**Work task:**
All lines from the one containing "Method: reference: DFT" down to the one containing "## Step 1: The system as given", both ends included, are to be given again exactly; omit the rest of the listing below.

****************

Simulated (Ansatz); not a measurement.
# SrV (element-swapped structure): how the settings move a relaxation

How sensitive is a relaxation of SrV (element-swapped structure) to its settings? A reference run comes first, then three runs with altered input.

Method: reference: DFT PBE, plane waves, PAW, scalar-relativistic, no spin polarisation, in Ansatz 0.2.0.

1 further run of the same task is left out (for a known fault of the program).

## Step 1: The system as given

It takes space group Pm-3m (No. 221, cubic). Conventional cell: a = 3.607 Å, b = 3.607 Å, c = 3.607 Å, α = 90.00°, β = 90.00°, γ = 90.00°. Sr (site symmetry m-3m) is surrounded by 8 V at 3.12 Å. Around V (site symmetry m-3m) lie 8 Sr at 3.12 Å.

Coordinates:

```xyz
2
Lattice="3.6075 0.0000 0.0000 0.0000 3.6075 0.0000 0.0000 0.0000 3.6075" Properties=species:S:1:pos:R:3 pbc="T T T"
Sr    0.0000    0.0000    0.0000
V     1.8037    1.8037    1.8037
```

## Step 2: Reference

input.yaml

****************

**Exercise output:**
Method: reference: DFT PBE, plane waves, PAW, scalar-relativistic, no spin polarisation, in Ansatz 0.2.0.

1 further run of the same task is left out (for a known fault of the program).

## Step 1: The system as given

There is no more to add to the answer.